**ACTION ITEM:**
Set the data down again, word for word, as it appears below.

==== MATERIAL SUPPLIED

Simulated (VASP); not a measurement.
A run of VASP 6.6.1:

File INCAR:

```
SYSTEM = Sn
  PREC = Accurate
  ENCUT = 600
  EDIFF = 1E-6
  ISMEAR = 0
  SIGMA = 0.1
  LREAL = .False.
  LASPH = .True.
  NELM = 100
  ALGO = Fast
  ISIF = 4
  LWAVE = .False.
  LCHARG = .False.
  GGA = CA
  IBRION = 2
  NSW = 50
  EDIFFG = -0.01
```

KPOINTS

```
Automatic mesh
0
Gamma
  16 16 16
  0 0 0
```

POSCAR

========

**RESULT:**
Simulated (VASP); not a measurement.
A run of VASP 6.6.1:

File INCAR:

```
SYSTEM = Sn
  PREC = Accurate
  ENCUT = 600
  EDIFF = 1E-6
  ISMEAR = 0
  SIGMA = 0.1
  LREAL = .False.
  LASPH = .True.
  NELM = 100
  ALGO = Fast
  ISIF = 4
  LWAVE = .False.
  LCHARG = .False.
  GGA = CA
  IBRION = 2
  NSW = 50
  EDIFFG = -0.01
```

KPOINTS

```
Automatic mesh
0
Gamma
  16 16 16
  0 0 0
```

POSCAR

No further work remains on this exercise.